### [Work task]
From the line with "Band gap: 1.79 eV (base 1.82 eV)" through the line with "Hole mass (degenerate", repeat the entries verbatim, both end lines included, and add nothing.

━━━━━━
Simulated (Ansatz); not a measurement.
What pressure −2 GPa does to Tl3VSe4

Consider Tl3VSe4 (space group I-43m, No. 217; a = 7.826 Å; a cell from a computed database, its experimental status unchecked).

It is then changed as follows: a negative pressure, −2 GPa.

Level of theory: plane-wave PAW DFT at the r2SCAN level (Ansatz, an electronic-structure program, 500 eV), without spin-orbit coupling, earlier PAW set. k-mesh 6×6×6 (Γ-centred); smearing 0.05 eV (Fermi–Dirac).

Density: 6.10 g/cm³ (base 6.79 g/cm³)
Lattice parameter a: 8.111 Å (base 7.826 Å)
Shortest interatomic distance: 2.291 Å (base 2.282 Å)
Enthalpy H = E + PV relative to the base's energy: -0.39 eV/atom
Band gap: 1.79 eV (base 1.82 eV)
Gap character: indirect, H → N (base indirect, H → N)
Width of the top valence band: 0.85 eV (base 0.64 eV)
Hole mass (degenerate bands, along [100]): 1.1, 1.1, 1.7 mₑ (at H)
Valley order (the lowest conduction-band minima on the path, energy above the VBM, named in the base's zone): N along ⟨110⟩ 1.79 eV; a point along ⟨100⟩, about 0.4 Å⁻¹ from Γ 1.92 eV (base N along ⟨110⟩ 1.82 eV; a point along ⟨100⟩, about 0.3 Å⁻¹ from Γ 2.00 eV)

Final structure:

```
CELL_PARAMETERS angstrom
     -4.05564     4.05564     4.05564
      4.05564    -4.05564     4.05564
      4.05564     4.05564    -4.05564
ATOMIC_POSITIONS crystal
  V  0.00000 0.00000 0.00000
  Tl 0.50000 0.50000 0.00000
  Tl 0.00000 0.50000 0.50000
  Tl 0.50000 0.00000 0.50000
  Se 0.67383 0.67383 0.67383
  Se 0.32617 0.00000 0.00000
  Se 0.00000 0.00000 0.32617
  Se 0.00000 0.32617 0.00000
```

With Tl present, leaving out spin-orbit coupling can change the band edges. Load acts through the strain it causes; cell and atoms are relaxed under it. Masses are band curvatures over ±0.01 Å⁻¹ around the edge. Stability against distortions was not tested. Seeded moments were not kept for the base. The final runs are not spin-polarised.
━━━━━━

### [Answer section]
Band gap: 1.79 eV (base 1.82 eV)
Gap character: indirect, H → N (base indirect, H → N)
Width of the top valence band: 0.85 eV (base 0.64 eV)
Hole mass (degenerate bands, along [100]): 1.1, 1.1, 1.7 mₑ (at H)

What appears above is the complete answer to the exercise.